> _SUPPLIED DATA_
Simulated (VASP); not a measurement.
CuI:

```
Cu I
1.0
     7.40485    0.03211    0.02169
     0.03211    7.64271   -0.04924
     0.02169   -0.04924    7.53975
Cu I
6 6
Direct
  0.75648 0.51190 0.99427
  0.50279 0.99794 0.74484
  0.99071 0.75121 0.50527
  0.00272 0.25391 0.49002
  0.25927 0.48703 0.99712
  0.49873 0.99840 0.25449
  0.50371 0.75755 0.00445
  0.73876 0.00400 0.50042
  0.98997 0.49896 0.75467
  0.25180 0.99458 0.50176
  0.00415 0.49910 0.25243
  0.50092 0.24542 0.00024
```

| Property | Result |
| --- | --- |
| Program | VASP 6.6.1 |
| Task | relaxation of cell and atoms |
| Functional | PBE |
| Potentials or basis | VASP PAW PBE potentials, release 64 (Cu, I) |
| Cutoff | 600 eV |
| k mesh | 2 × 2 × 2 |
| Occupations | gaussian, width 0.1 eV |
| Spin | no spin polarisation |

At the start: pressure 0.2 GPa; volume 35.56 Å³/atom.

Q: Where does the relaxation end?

> _BRIEF_
Retype the material in full. Each word must match.

> _RESPONSE_
Simulated (VASP); not a measurement.
CuI:

```
Cu I
1.0
     7.40485    0.03211    0.02169
     0.03211    7.64271   -0.04924
     0.02169   -0.04924    7.53975
Cu I
6 6
Direct
  0.75648 0.51190 0.99427
  0.50279 0.99794 0.74484
  0.99071 0.75121 0.50527
  0.00272 0.25391 0.49002
  0.25927 0.48703 0.99712
  0.49873 0.99840 0.25449
  0.50371 0.75755 0.00445
  0.73876 0.00400 0.50042
  0.98997 0.49896 0.75467
  0.25180 0.99458 0.50176
  0.00415 0.49910 0.25243
  0.50092 0.24542 0.00024
```

| Property | Result |
| --- | --- |
| Program | VASP 6.6.1 |
| Task | relaxation of cell and atoms |
| Functional | PBE |
| Potentials or basis | VASP PAW PBE potentials, release 64 (Cu, I) |
| Cutoff | 600 eV |
| k mesh | 2 × 2 × 2 |
| Occupations | gaussian, width 0.1 eV |
| Spin | no spin polarisation |

At the start: pressure 0.2 GPa; volume 35.56 Å³/atom.

Q: Where does the relaxation end?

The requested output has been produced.